_Data extract:_
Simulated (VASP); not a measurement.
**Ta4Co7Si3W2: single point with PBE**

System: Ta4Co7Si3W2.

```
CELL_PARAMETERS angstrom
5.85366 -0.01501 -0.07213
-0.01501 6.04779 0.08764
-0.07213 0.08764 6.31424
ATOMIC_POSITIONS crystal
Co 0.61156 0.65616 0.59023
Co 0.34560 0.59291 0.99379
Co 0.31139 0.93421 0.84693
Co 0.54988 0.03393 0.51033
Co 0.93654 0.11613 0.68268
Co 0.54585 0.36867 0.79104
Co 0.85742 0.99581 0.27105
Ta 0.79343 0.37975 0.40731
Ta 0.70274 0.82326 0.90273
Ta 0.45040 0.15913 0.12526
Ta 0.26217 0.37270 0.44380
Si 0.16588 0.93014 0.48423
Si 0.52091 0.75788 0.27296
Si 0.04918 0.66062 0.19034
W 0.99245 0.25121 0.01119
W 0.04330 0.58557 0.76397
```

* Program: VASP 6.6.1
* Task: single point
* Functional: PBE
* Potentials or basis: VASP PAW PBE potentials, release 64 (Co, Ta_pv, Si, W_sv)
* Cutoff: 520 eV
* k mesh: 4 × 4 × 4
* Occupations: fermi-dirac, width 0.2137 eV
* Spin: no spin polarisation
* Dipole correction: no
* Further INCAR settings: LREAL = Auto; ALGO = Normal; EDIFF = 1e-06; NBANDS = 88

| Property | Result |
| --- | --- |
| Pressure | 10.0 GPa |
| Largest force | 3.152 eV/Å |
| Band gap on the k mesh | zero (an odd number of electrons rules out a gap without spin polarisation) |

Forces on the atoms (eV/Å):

_Task item:_ Reproduce each entry above without a single difference.

_Exercise answer:_
Simulated (VASP); not a measurement.
**Ta4Co7Si3W2: single point with PBE**

System: Ta4Co7Si3W2.

```
CELL_PARAMETERS angstrom
5.85366 -0.01501 -0.07213
-0.01501 6.04779 0.08764
-0.07213 0.08764 6.31424
ATOMIC_POSITIONS crystal
Co 0.61156 0.65616 0.59023
Co 0.34560 0.59291 0.99379
Co 0.31139 0.93421 0.84693
Co 0.54988 0.03393 0.51033
Co 0.93654 0.11613 0.68268
Co 0.54585 0.36867 0.79104
Co 0.85742 0.99581 0.27105
Ta 0.79343 0.37975 0.40731
Ta 0.70274 0.82326 0.90273
Ta 0.45040 0.15913 0.12526
Ta 0.26217 0.37270 0.44380
Si 0.16588 0.93014 0.48423
Si 0.52091 0.75788 0.27296
Si 0.04918 0.66062 0.19034
W 0.99245 0.25121 0.01119
W 0.04330 0.58557 0.76397
```

* Program: VASP 6.6.1
* Task: single point
* Functional: PBE
* Potentials or basis: VASP PAW PBE potentials, release 64 (Co, Ta_pv, Si, W_sv)
* Cutoff: 520 eV
* k mesh: 4 × 4 × 4
* Occupations: fermi-dirac, width 0.2137 eV
* Spin: no spin polarisation
* Dipole correction: no
* Further INCAR settings: LREAL = Auto; ALGO = Normal; EDIFF = 1e-06; NBANDS = 88

| Property | Result |
| --- | --- |
| Pressure | 10.0 GPa |
| Largest force | 3.152 eV/Å |
| Band gap on the k mesh | zero (an odd number of electrons rules out a gap without spin polarisation) |

Forces on the atoms (eV/Å):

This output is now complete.